Entries shown:
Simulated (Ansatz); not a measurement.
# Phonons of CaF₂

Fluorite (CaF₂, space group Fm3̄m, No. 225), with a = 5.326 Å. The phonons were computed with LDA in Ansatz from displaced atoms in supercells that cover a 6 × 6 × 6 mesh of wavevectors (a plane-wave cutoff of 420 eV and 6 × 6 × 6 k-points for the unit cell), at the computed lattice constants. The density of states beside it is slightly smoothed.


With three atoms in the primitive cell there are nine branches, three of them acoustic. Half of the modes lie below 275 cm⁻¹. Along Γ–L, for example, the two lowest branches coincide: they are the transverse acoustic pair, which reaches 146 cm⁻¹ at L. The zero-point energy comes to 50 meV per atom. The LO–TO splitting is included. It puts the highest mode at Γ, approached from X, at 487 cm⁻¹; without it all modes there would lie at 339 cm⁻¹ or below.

Assigned task: Retype the portion of the data above that starts on the line with "# Phonons of CaF₂" and finishes on the line with "Fluorite (CaF₂, space", including both of those lines.

Result:
# Phonons of CaF₂

Fluorite (CaF₂, space group Fm3̄m, No. 225), with a = 5.326 Å. The phonons were computed with LDA in Ansatz from displaced atoms in supercells that cover a 6 × 6 × 6 mesh of wavevectors (a plane-wave cutoff of 420 eV and 6 × 6 × 6 k-points for the unit cell), at the computed lattice constants. The density of states beside it is slightly smoothed.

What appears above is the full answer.